--- EXERCISE ---
From the data below, repeat exactly the lines from the line with "2.801 | 34 | 9 |" to the line with "2.746 | 74 | 9 |", both included.

(INFORMATION SUPPLIED begins)

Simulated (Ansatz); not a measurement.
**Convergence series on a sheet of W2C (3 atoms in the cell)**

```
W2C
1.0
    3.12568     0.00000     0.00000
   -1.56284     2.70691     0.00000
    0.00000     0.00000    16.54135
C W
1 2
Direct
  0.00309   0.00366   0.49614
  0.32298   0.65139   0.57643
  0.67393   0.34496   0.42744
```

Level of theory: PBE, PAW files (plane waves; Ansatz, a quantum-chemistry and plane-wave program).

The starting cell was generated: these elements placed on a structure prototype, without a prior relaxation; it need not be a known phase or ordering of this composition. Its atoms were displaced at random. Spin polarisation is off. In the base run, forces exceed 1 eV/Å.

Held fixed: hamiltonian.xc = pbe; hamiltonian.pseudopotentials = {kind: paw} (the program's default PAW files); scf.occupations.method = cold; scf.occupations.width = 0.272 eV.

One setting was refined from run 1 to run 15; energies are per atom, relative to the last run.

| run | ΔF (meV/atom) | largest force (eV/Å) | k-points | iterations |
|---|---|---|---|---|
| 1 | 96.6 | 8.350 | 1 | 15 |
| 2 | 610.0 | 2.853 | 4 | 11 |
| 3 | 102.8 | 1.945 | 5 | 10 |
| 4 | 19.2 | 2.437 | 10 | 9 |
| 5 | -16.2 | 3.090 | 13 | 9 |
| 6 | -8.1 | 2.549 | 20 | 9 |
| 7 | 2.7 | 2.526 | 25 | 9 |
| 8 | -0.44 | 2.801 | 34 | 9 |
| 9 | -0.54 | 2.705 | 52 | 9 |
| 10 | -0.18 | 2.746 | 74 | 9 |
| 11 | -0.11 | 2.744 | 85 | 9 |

(INFORMATION SUPPLIED ends)

--- TASK OUTPUT ---
| 8 | -0.44 | 2.801 | 34 | 9 |
| 9 | -0.54 | 2.705 | 52 | 9 |
| 10 | -0.18 | 2.746 | 74 | 9 |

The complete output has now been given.